Work item: Write out the entries below exactly, from the first line to the one with "5 | 177.3 |", both ends included.

== Dataset excerpts ==
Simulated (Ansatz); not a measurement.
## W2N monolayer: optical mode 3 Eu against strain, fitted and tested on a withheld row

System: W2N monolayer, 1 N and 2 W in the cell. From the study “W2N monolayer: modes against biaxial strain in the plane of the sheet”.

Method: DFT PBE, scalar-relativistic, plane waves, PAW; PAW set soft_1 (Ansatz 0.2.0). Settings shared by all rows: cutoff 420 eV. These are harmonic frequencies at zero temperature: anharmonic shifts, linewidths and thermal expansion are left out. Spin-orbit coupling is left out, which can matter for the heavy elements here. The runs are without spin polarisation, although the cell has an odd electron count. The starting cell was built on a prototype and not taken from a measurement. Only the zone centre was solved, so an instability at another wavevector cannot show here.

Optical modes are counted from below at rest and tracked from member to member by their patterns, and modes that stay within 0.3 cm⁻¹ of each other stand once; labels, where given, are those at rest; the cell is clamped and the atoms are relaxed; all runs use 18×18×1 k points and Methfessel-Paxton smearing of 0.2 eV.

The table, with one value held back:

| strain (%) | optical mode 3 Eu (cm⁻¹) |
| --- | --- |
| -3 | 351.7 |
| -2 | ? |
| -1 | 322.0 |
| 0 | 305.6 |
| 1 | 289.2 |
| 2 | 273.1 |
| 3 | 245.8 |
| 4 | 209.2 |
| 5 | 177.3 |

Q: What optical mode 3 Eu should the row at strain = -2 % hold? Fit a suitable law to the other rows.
===

Worked solution:
Simulated (Ansatz); not a measurement.
## W2N monolayer: optical mode 3 Eu against strain, fitted and tested on a withheld row

System: W2N monolayer, 1 N and 2 W in the cell. From the study “W2N monolayer: modes against biaxial strain in the plane of the sheet”.

Method: DFT PBE, scalar-relativistic, plane waves, PAW; PAW set soft_1 (Ansatz 0.2.0). Settings shared by all rows: cutoff 420 eV. These are harmonic frequencies at zero temperature: anharmonic shifts, linewidths and thermal expansion are left out. Spin-orbit coupling is left out, which can matter for the heavy elements here. The runs are without spin polarisation, although the cell has an odd electron count. The starting cell was built on a prototype and not taken from a measurement. Only the zone centre was solved, so an instability at another wavevector cannot show here.

Optical modes are counted from below at rest and tracked from member to member by their patterns, and modes that stay within 0.3 cm⁻¹ of each other stand once; labels, where given, are those at rest; the cell is clamped and the atoms are relaxed; all runs use 18×18×1 k points and Methfessel-Paxton smearing of 0.2 eV.

The table, with one value held back:

| strain (%) | optical mode 3 Eu (cm⁻¹) |
| --- | --- |
| -3 | 351.7 |
| -2 | ? |
| -1 | 322.0 |
| 0 | 305.6 |
| 1 | 289.2 |
| 2 | 273.1 |
| 3 | 245.8 |
| 4 | 209.2 |
| 5 | 177.3 |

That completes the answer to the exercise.